--- START ---

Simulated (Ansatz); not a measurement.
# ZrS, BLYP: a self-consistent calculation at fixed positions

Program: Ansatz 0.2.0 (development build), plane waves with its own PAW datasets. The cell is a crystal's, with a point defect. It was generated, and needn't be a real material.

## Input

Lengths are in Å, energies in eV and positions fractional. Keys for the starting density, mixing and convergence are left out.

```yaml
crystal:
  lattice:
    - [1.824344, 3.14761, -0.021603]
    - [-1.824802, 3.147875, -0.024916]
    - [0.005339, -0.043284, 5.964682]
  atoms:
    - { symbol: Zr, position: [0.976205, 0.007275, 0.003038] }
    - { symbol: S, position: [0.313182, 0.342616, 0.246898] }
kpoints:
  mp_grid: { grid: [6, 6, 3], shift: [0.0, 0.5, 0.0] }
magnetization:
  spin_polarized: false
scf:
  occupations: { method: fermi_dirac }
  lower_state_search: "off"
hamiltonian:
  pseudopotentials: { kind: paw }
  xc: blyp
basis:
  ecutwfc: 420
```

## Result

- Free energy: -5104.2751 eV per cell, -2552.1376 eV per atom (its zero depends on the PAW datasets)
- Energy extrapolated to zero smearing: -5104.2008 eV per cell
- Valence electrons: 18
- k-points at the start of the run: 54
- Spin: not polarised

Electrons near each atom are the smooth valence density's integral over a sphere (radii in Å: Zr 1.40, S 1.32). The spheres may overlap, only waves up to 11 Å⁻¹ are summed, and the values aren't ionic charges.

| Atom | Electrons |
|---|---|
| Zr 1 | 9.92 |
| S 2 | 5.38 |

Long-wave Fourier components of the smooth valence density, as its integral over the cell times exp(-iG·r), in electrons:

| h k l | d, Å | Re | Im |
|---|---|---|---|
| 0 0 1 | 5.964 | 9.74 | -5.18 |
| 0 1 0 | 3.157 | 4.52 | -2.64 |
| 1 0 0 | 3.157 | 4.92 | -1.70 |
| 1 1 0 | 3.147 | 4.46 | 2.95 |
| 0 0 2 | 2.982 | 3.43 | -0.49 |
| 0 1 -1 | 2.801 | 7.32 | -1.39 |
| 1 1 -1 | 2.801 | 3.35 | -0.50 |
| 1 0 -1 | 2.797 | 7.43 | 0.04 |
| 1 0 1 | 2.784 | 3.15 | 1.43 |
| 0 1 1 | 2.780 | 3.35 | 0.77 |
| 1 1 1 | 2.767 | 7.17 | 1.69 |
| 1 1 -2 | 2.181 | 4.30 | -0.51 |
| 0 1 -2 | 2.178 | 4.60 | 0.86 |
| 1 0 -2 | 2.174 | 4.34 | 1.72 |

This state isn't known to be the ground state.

--- END ---

→ **Action item**:
For the listing above, print only the lines starting at the line containing "Zr 1 | 9.92 |" and ending at the line containing "4.34 | 1.72 |", exactly, both included.

→ **Written solution**:
| Zr 1 | 9.92 |
| S 2 | 5.38 |

Long-wave Fourier components of the smooth valence density, as its integral over the cell times exp(-iG·r), in electrons:

| h k l | d, Å | Re | Im |
|---|---|---|---|
| 0 0 1 | 5.964 | 9.74 | -5.18 |
| 0 1 0 | 3.157 | 4.52 | -2.64 |
| 1 0 0 | 3.157 | 4.92 | -1.70 |
| 1 1 0 | 3.147 | 4.46 | 2.95 |
| 0 0 2 | 2.982 | 3.43 | -0.49 |
| 0 1 -1 | 2.801 | 7.32 | -1.39 |
| 1 1 -1 | 2.801 | 3.35 | -0.50 |
| 1 0 -1 | 2.797 | 7.43 | 0.04 |
| 1 0 1 | 2.784 | 3.15 | 1.43 |
| 0 1 1 | 2.780 | 3.35 | 0.77 |
| 1 1 1 | 2.767 | 7.17 | 1.69 |
| 1 1 -2 | 2.181 | 4.30 | -0.51 |
| 0 1 -2 | 2.178 | 4.60 | 0.86 |
| 1 0 -2 | 2.174 | 4.34 | 1.72 |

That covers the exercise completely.